> Assignment:
Set down, please, without alteration, the lines of the entries below from the first through the one containing "and set-up) |".

> Dataset extract:
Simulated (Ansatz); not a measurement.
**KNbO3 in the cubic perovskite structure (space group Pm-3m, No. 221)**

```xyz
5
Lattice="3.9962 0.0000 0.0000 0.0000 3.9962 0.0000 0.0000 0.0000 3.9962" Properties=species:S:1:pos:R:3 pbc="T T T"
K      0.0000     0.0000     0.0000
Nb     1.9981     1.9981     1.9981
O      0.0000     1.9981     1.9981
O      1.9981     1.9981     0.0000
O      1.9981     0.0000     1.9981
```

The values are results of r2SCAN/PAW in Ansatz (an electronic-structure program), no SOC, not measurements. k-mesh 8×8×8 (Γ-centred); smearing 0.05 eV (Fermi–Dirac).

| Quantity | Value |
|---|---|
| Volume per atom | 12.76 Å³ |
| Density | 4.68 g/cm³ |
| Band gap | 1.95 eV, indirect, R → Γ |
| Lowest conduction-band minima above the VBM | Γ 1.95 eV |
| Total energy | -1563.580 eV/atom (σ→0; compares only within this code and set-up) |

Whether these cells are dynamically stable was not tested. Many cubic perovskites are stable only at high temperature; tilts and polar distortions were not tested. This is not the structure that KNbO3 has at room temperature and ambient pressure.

> Task output:
Simulated (Ansatz); not a measurement.
**KNbO3 in the cubic perovskite structure (space group Pm-3m, No. 221)**

```xyz
5
Lattice="3.9962 0.0000 0.0000 0.0000 3.9962 0.0000 0.0000 0.0000 3.9962" Properties=species:S:1:pos:R:3 pbc="T T T"
K      0.0000     0.0000     0.0000
Nb     1.9981     1.9981     1.9981
O      0.0000     1.9981     1.9981
O      1.9981     1.9981     0.0000
O      1.9981     0.0000     1.9981
```

The values are results of r2SCAN/PAW in Ansatz (an electronic-structure program), no SOC, not measurements. k-mesh 8×8×8 (Γ-centred); smearing 0.05 eV (Fermi–Dirac).

| Quantity | Value |
|---|---|
| Volume per atom | 12.76 Å³ |
| Density | 4.68 g/cm³ |
| Band gap | 1.95 eV, indirect, R → Γ |
| Lowest conduction-band minima above the VBM | Γ 1.95 eV |
| Total energy | -1563.580 eV/atom (σ→0; compares only within this code and set-up) |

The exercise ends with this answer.